***

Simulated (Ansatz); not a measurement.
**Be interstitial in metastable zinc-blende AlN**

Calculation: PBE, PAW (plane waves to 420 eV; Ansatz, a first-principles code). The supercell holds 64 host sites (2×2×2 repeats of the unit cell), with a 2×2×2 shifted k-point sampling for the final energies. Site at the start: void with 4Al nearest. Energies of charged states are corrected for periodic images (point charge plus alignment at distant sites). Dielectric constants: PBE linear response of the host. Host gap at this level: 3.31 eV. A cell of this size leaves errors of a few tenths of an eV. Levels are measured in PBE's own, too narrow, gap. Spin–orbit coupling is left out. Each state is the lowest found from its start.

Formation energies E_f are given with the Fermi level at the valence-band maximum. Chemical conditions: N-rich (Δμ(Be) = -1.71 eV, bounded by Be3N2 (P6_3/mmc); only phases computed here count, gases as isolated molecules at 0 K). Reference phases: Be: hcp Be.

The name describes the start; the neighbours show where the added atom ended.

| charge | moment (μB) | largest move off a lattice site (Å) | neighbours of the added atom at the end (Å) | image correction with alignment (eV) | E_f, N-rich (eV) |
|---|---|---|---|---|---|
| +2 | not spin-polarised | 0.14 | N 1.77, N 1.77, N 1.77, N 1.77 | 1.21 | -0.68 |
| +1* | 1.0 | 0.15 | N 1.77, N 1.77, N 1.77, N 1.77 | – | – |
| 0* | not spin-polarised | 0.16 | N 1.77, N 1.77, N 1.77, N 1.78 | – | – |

***

**WORK ITEM:** Your answer should consist of every record, restated exactly.

**RESPONSE BOX:**
Simulated (Ansatz); not a measurement.
**Be interstitial in metastable zinc-blende AlN**

Calculation: PBE, PAW (plane waves to 420 eV; Ansatz, a first-principles code). The supercell holds 64 host sites (2×2×2 repeats of the unit cell), with a 2×2×2 shifted k-point sampling for the final energies. Site at the start: void with 4Al nearest. Energies of charged states are corrected for periodic images (point charge plus alignment at distant sites). Dielectric constants: PBE linear response of the host. Host gap at this level: 3.31 eV. A cell of this size leaves errors of a few tenths of an eV. Levels are measured in PBE's own, too narrow, gap. Spin–orbit coupling is left out. Each state is the lowest found from its start.

Formation energies E_f are given with the Fermi level at the valence-band maximum. Chemical conditions: N-rich (Δμ(Be) = -1.71 eV, bounded by Be3N2 (P6_3/mmc); only phases computed here count, gases as isolated molecules at 0 K). Reference phases: Be: hcp Be.

The name describes the start; the neighbours show where the added atom ended.

| charge | moment (μB) | largest move off a lattice site (Å) | neighbours of the added atom at the end (Å) | image correction with alignment (eV) | E_f, N-rich (eV) |
|---|---|---|---|---|---|
| +2 | not spin-polarised | 0.14 | N 1.77, N 1.77, N 1.77, N 1.77 | 1.21 | -0.68 |
| +1* | 1.0 | 0.15 | N 1.77, N 1.77, N 1.77, N 1.77 | – | – |
| 0* | not spin-polarised | 0.16 | N 1.77, N 1.77, N 1.77, N 1.78 | – | – |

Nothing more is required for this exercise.